• • • • •
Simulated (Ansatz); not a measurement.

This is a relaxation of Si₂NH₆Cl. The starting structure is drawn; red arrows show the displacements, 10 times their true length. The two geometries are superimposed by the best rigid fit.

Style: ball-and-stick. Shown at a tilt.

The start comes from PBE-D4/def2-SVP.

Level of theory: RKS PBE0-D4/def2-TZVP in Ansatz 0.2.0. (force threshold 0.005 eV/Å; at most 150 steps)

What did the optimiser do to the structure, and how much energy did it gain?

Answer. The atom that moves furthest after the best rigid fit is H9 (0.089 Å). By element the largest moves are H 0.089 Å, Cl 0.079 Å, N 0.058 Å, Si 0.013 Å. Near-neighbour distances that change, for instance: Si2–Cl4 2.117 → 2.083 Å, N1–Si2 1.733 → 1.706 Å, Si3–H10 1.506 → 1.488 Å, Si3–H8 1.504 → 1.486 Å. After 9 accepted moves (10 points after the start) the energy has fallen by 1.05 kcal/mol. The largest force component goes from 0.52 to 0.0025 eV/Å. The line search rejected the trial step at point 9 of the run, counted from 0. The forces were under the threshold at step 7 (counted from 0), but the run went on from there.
• • • • •

• Requirement
From the first line to the last, return the listing exactly.

• Response area
Simulated (Ansatz); not a measurement.

This is a relaxation of Si₂NH₆Cl. The starting structure is drawn; red arrows show the displacements, 10 times their true length. The two geometries are superimposed by the best rigid fit.

Style: ball-and-stick. Shown at a tilt.

The start comes from PBE-D4/def2-SVP.

Level of theory: RKS PBE0-D4/def2-TZVP in Ansatz 0.2.0. (force threshold 0.005 eV/Å; at most 150 steps)

What did the optimiser do to the structure, and how much energy did it gain?

Answer. The atom that moves furthest after the best rigid fit is H9 (0.089 Å). By element the largest moves are H 0.089 Å, Cl 0.079 Å, N 0.058 Å, Si 0.013 Å. Near-neighbour distances that change, for instance: Si2–Cl4 2.117 → 2.083 Å, N1–Si2 1.733 → 1.706 Å, Si3–H10 1.506 → 1.488 Å, Si3–H8 1.504 → 1.486 Å. After 9 accepted moves (10 points after the start) the energy has fallen by 1.05 kcal/mol. The largest force component goes from 0.52 to 0.0025 eV/Å. The line search rejected the trial step at point 9 of the run, counted from 0. The forces were under the threshold at step 7 (counted from 0), but the run went on from there.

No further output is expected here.